_SUPPLIED ENTRIES_.
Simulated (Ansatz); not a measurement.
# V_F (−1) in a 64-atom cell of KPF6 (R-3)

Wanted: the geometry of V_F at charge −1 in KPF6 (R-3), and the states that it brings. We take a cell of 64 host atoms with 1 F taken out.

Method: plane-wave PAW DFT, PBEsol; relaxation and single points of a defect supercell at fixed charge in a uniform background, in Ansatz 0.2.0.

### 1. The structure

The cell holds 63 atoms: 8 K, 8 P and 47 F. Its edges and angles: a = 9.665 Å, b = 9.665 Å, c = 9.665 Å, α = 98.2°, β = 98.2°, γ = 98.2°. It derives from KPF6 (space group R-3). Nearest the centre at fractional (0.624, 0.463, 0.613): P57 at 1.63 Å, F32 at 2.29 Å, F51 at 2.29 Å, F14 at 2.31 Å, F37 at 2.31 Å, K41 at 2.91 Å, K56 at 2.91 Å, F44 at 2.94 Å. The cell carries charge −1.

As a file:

_ACTIVITY_. Having read the material, set all of it down again without a single difference.

_ANSWER BOX_.
Simulated (Ansatz); not a measurement.
# V_F (−1) in a 64-atom cell of KPF6 (R-3)

Wanted: the geometry of V_F at charge −1 in KPF6 (R-3), and the states that it brings. We take a cell of 64 host atoms with 1 F taken out.

Method: plane-wave PAW DFT, PBEsol; relaxation and single points of a defect supercell at fixed charge in a uniform background, in Ansatz 0.2.0.

### 1. The structure

The cell holds 63 atoms: 8 K, 8 P and 47 F. Its edges and angles: a = 9.665 Å, b = 9.665 Å, c = 9.665 Å, α = 98.2°, β = 98.2°, γ = 98.2°. It derives from KPF6 (space group R-3). Nearest the centre at fractional (0.624, 0.463, 0.613): P57 at 1.63 Å, F32 at 2.29 Å, F51 at 2.29 Å, F14 at 2.31 Å, F37 at 2.31 Å, K41 at 2.91 Å, K56 at 2.91 Å, F44 at 2.94 Å. The cell carries charge −1.

As a file:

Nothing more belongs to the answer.